□ □ □ □
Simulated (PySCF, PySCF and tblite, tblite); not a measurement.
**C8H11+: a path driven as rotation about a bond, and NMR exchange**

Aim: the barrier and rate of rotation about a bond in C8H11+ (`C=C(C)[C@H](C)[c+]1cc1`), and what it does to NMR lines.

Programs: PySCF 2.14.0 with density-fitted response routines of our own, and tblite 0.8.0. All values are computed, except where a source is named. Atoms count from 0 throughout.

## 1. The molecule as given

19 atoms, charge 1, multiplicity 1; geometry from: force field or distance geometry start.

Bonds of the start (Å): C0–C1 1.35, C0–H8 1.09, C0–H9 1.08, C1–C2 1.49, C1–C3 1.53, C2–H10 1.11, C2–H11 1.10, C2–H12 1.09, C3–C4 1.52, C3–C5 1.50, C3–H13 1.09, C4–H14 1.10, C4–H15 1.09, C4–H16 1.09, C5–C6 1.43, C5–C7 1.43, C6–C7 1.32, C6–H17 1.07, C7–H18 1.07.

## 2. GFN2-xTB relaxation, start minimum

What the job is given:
□ □ □ □

Brief: Your output should be an exact copy of the lines from the top of the listing above to the line with "## 2. GFN2-xTB relaxation, start minimum", both ends included.

Exercise solution:
Simulated (PySCF, PySCF and tblite, tblite); not a measurement.
**C8H11+: a path driven as rotation about a bond, and NMR exchange**

Aim: the barrier and rate of rotation about a bond in C8H11+ (`C=C(C)[C@H](C)[c+]1cc1`), and what it does to NMR lines.

Programs: PySCF 2.14.0 with density-fitted response routines of our own, and tblite 0.8.0. All values are computed, except where a source is named. Atoms count from 0 throughout.

## 1. The molecule as given

19 atoms, charge 1, multiplicity 1; geometry from: force field or distance geometry start.

Bonds of the start (Å): C0–C1 1.35, C0–H8 1.09, C0–H9 1.08, C1–C2 1.49, C1–C3 1.53, C2–H10 1.11, C2–H11 1.10, C2–H12 1.09, C3–C4 1.52, C3–C5 1.50, C3–H13 1.09, C4–H14 1.10, C4–H15 1.09, C4–H16 1.09, C5–C6 1.43, C5–C7 1.43, C6–C7 1.32, C6–H17 1.07, C7–H18 1.07.

## 2. GFN2-xTB relaxation, start minimum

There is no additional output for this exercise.